** Action item **
From the listing below, reproduce word for word the part that opens with the line containing "components (eV/Å): 0.004." and closes with the line containing "from the codes."; reproduce nothing else.

Segment Start: Record set
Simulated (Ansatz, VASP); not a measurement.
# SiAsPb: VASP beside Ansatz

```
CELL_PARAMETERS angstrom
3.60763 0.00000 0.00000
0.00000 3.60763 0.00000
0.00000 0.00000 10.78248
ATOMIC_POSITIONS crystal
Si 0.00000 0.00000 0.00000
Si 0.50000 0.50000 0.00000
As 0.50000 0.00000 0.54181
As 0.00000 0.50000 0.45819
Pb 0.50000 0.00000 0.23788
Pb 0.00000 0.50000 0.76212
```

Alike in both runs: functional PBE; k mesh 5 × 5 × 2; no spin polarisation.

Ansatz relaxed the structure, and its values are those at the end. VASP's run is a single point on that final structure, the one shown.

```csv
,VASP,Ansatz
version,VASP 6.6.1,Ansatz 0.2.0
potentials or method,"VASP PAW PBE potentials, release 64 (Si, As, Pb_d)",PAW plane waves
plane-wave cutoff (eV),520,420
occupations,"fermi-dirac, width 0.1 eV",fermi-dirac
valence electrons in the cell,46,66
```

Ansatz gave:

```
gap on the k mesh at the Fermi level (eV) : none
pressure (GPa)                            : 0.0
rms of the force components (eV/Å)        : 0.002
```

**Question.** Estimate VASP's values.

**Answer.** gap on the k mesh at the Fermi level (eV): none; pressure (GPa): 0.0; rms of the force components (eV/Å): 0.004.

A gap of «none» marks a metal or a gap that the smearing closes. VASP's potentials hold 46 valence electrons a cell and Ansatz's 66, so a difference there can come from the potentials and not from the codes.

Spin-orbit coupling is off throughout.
Segment End: Record set

** Response box **
**Answer.** gap on the k mesh at the Fermi level (eV): none; pressure (GPa): 0.0; rms of the force components (eV/Å): 0.004.

A gap of «none» marks a metal or a gap that the smearing closes. VASP's potentials hold 46 valence electrons a cell and Ansatz's 66, so a difference there can come from the potentials and not from the codes.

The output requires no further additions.